◆ Requirement: The entries below need to be transcribed verbatim.

◆ Records provided:
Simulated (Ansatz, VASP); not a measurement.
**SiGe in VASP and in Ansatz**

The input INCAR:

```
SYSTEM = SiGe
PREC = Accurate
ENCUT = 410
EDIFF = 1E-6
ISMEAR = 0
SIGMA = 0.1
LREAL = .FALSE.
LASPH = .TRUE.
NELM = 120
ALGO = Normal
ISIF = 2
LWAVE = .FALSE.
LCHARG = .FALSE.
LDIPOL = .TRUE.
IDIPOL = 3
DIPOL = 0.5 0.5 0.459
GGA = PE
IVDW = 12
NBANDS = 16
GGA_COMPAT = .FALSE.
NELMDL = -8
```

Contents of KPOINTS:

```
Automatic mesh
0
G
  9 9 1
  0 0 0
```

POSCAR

◆ Task output:
Simulated (Ansatz, VASP); not a measurement.
**SiGe in VASP and in Ansatz**

The input INCAR:

```
SYSTEM = SiGe
PREC = Accurate
ENCUT = 410
EDIFF = 1E-6
ISMEAR = 0
SIGMA = 0.1
LREAL = .FALSE.
LASPH = .TRUE.
NELM = 120
ALGO = Normal
ISIF = 2
LWAVE = .FALSE.
LCHARG = .FALSE.
LDIPOL = .TRUE.
IDIPOL = 3
DIPOL = 0.5 0.5 0.459
GGA = PE
IVDW = 12
NBANDS = 16
GGA_COMPAT = .FALSE.
NELMDL = -8
```

Contents of KPOINTS:

```
Automatic mesh
0
G
  9 9 1
  0 0 0
```

POSCAR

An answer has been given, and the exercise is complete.